→ WORK REQUEST
Print each entry below precisely as it reads.

→ SOURCE MATERIAL
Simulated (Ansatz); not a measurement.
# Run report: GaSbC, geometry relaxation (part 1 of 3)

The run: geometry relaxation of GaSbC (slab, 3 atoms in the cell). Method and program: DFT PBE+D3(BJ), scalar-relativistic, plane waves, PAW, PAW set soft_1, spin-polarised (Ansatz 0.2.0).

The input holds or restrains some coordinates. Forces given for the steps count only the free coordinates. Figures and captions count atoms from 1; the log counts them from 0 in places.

→ YOUR RESPONSE
Simulated (Ansatz); not a measurement.
# Run report: GaSbC, geometry relaxation (part 1 of 3)

The run: geometry relaxation of GaSbC (slab, 3 atoms in the cell). Method and program: DFT PBE+D3(BJ), scalar-relativistic, plane waves, PAW, PAW set soft_1, spin-polarised (Ansatz 0.2.0).

The input holds or restrains some coordinates. Forces given for the steps count only the free coordinates. Figures and captions count atoms from 1; the log counts them from 0 in places.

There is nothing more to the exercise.